ASSIGNMENT:
Word for word, restate the lines from the start of the data down to the line with "# K4O8Pr4, PBE: a", both included.

⟨
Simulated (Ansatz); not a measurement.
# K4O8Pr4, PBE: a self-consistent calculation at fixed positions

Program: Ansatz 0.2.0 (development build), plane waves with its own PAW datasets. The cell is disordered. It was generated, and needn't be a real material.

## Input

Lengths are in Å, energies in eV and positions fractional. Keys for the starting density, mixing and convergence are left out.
⟩

EXERCISE RESPONSE:
Simulated (Ansatz); not a measurement.
# K4O8Pr4, PBE: a self-consistent calculation at fixed positions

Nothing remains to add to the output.